INFORMATION
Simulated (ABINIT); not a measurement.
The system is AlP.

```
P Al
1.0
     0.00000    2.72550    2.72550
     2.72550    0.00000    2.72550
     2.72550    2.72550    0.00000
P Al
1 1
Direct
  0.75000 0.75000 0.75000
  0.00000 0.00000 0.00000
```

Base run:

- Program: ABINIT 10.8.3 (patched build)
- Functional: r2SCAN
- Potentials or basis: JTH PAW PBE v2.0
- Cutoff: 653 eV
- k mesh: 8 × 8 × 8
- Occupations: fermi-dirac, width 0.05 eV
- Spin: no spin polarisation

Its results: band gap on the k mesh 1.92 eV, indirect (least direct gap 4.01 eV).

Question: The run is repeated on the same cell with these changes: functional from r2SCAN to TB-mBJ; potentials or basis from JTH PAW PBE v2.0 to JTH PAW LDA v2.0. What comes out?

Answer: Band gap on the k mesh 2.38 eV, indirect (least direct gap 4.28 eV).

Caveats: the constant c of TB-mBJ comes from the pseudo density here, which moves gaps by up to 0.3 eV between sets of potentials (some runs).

ASSIGNED TASK
Of the entries above, transcribe exactly those lines that fall between the line containing "- Functional: r2SCAN" and the line containing "Answer: Band gap", together with those two lines.

RESPONSE
- Functional: r2SCAN
- Potentials or basis: JTH PAW PBE v2.0
- Cutoff: 653 eV
- k mesh: 8 × 8 × 8
- Occupations: fermi-dirac, width 0.05 eV
- Spin: no spin polarisation

Its results: band gap on the k mesh 1.92 eV, indirect (least direct gap 4.01 eV).

Question: The run is repeated on the same cell with these changes: functional from r2SCAN to TB-mBJ; potentials or basis from JTH PAW PBE v2.0 to JTH PAW LDA v2.0. What comes out?

Answer: Band gap on the k mesh 2.38 eV, indirect (least direct gap 4.28 eV).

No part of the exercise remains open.